**WORK ORDER**
From the entries below, reproduce exactly the line containing "# Structure search for ZrVTe₃", the line containing "These are static", and every line in between, with nothing added.

-*-*-

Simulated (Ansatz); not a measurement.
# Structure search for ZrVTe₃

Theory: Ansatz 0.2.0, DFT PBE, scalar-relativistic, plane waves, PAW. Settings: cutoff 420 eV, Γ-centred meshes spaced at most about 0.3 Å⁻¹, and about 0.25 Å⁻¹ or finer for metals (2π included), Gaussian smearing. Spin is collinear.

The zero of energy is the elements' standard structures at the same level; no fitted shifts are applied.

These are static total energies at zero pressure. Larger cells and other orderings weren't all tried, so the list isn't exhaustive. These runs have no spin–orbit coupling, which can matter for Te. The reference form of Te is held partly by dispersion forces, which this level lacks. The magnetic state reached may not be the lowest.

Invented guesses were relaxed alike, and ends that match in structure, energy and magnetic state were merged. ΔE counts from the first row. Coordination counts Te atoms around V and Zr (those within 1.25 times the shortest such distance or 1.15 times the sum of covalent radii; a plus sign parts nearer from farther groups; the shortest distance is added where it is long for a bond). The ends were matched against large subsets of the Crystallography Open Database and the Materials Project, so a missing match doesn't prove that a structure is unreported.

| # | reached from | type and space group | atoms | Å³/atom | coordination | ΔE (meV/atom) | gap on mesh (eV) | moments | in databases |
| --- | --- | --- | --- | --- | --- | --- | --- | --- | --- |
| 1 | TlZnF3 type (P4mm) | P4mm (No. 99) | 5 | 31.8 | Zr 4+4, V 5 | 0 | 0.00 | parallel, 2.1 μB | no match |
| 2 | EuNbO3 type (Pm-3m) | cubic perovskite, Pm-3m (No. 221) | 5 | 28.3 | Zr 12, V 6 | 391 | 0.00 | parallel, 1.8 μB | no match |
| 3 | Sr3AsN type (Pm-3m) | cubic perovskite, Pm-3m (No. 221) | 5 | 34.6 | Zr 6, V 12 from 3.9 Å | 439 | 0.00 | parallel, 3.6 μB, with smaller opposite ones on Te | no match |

-*-*-

**WRITTEN SOLUTION**
# Structure search for ZrVTe₃

Theory: Ansatz 0.2.0, DFT PBE, scalar-relativistic, plane waves, PAW. Settings: cutoff 420 eV, Γ-centred meshes spaced at most about 0.3 Å⁻¹, and about 0.25 Å⁻¹ or finer for metals (2π included), Gaussian smearing. Spin is collinear.

The zero of energy is the elements' standard structures at the same level; no fitted shifts are applied.

These are static total energies at zero pressure. Larger cells and other orderings weren't all tried, so the list isn't exhaustive. These runs have no spin–orbit coupling, which can matter for Te. The reference form of Te is held partly by dispersion forces, which this level lacks. The magnetic state reached may not be the lowest.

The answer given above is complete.